● **Work instruction**
Output, without any change, the listing below from its opening line up to and including the line with "600 | 420 |".

● **Supplied material**
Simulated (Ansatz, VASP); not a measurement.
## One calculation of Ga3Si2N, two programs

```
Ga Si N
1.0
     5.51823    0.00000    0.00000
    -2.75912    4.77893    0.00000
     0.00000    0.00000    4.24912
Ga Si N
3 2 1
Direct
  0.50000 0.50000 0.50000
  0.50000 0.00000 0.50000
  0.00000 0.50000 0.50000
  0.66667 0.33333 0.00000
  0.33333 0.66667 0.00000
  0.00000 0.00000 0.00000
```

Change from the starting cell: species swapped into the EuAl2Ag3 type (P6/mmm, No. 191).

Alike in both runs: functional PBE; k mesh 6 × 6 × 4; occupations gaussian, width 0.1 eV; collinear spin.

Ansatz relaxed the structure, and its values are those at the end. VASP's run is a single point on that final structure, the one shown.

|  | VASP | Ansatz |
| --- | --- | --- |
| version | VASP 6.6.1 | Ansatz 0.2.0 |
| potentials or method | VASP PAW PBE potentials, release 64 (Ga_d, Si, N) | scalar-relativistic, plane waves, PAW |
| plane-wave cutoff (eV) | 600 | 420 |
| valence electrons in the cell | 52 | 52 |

● **Task solution**
Simulated (Ansatz, VASP); not a measurement.
## One calculation of Ga3Si2N, two programs

```
Ga Si N
1.0
     5.51823    0.00000    0.00000
    -2.75912    4.77893    0.00000
     0.00000    0.00000    4.24912
Ga Si N
3 2 1
Direct
  0.50000 0.50000 0.50000
  0.50000 0.00000 0.50000
  0.00000 0.50000 0.50000
  0.66667 0.33333 0.00000
  0.33333 0.66667 0.00000
  0.00000 0.00000 0.00000
```

Change from the starting cell: species swapped into the EuAl2Ag3 type (P6/mmm, No. 191).

Alike in both runs: functional PBE; k mesh 6 × 6 × 4; occupations gaussian, width 0.1 eV; collinear spin.

Ansatz relaxed the structure, and its values are those at the end. VASP's run is a single point on that final structure, the one shown.

|  | VASP | Ansatz |
| --- | --- | --- |
| version | VASP 6.6.1 | Ansatz 0.2.0 |
| potentials or method | VASP PAW PBE potentials, release 64 (Ga_d, Si, N) | scalar-relativistic, plane waves, PAW |
| plane-wave cutoff (eV) | 600 | 420 |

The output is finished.